### ACTIVITY
Copy exactly, please, each line of the data below until the line that contains "## CoSi4Ru3: competing structures" has been copied, beginning at the top.

### GIVEN ENTRIES
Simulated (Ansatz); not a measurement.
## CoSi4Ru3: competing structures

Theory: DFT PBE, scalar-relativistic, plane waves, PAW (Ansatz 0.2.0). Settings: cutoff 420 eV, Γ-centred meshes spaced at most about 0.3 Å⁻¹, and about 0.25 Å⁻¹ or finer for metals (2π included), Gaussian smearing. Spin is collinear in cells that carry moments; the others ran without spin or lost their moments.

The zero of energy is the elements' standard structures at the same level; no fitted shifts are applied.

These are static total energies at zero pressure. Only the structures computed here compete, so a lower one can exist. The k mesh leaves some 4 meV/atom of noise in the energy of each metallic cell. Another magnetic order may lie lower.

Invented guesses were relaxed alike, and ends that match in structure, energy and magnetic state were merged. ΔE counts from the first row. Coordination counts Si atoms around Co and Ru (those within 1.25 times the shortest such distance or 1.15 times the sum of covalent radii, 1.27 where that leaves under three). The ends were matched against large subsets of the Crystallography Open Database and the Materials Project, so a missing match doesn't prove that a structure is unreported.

### RESULT
Simulated (Ansatz); not a measurement.
## CoSi4Ru3: competing structures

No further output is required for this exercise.